GIVEN INFORMATION:
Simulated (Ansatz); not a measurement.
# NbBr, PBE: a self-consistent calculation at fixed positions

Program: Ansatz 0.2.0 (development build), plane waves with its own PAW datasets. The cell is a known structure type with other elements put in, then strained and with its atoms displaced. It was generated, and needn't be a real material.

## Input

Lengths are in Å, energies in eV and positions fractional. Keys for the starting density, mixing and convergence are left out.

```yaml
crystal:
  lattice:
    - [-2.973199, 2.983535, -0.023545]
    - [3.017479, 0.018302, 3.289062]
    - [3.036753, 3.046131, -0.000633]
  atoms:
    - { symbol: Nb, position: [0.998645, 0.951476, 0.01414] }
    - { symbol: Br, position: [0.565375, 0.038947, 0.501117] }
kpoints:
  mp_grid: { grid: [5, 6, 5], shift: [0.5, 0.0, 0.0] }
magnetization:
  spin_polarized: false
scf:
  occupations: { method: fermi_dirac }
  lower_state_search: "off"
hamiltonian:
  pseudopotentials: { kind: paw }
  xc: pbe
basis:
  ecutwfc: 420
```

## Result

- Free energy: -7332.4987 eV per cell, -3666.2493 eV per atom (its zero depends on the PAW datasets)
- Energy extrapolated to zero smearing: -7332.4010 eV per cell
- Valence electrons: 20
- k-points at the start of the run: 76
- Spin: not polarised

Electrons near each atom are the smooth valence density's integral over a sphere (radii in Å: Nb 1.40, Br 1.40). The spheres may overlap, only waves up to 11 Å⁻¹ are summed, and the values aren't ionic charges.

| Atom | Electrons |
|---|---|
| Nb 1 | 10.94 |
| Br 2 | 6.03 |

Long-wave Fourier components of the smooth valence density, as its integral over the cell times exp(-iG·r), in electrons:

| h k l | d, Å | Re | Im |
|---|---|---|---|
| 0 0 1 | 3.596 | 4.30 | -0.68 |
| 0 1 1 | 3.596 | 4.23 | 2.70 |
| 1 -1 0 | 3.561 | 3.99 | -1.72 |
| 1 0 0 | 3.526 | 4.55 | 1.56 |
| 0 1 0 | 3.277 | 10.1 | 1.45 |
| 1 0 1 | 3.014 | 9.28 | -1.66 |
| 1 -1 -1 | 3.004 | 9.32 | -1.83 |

WORK INSTRUCTION:
Referring to the material above, set down exactly the lines between the line with "- Energy extrapolated" and the line with "- Spin: not polarised", inclusive, and no other lines.

ANSWER BOX:
- Energy extrapolated to zero smearing: -7332.4010 eV per cell
- Valence electrons: 20
- k-points at the start of the run: 76
- Spin: not polarised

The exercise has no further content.